(DATA):
————

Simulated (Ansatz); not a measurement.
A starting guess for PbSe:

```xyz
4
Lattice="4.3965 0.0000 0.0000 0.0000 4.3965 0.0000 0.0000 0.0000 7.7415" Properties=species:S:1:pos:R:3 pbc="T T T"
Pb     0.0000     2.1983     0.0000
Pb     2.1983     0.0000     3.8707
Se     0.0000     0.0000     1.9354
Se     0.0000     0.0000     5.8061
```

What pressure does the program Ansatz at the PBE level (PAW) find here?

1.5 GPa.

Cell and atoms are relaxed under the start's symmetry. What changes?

————

(WORK ORDER): Transcribe the listing. Every line must match exactly.

(ANSWER BOX):
Simulated (Ansatz); not a measurement.
A starting guess for PbSe:

```xyz
4
Lattice="4.3965 0.0000 0.0000 0.0000 4.3965 0.0000 0.0000 0.0000 7.7415" Properties=species:S:1:pos:R:3 pbc="T T T"
Pb     0.0000     2.1983     0.0000
Pb     2.1983     0.0000     3.8707
Se     0.0000     0.0000     1.9354
Se     0.0000     0.0000     5.8061
```

What pressure does the program Ansatz at the PBE level (PAW) find here?

1.5 GPa.

Cell and atoms are relaxed under the start's symmetry. What changes?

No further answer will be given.